------ Data listing

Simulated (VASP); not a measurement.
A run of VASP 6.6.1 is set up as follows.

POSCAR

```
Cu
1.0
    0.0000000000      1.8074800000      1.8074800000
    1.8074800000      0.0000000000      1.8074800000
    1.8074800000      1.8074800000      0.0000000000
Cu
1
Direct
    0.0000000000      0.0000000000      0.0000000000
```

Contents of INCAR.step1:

------------

» **Task item**: Reproduce every entry, word for word.

» **Exercise solution**:
Simulated (VASP); not a measurement.
A run of VASP 6.6.1 is set up as follows.

POSCAR

```
Cu
1.0
    0.0000000000      1.8074800000      1.8074800000
    1.8074800000      0.0000000000      1.8074800000
    1.8074800000      1.8074800000      0.0000000000
Cu
1
Direct
    0.0000000000      0.0000000000      0.0000000000
```

Contents of INCAR.step1:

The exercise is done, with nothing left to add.